++++ Available data ++++

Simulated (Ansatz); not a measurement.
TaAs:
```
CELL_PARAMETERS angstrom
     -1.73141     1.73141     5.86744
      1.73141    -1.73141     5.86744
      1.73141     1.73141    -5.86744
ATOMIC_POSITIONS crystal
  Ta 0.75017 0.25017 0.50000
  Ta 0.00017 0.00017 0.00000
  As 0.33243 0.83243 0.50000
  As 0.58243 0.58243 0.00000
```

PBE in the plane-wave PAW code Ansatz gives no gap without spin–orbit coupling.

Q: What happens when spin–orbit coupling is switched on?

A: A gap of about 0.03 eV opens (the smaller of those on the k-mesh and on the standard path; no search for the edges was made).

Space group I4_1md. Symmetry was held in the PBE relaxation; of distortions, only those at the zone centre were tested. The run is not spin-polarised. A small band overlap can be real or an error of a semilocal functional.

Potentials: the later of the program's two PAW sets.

++++

A faithful copy of the whole listing is needed.

Simulated (Ansatz); not a measurement.
TaAs:
```
CELL_PARAMETERS angstrom
     -1.73141     1.73141     5.86744
      1.73141    -1.73141     5.86744
      1.73141     1.73141    -5.86744
ATOMIC_POSITIONS crystal
  Ta 0.75017 0.25017 0.50000
  Ta 0.00017 0.00017 0.00000
  As 0.33243 0.83243 0.50000
  As 0.58243 0.58243 0.00000
```

PBE in the plane-wave PAW code Ansatz gives no gap without spin–orbit coupling.

Q: What happens when spin–orbit coupling is switched on?

A: A gap of about 0.03 eV opens (the smaller of those on the k-mesh and on the standard path; no search for the edges was made).

Space group I4_1md. Symmetry was held in the PBE relaxation; of distortions, only those at the zone centre were tested. The run is not spin-polarised. A small band overlap can be real or an error of a semilocal functional.

Potentials: the later of the program's two PAW sets.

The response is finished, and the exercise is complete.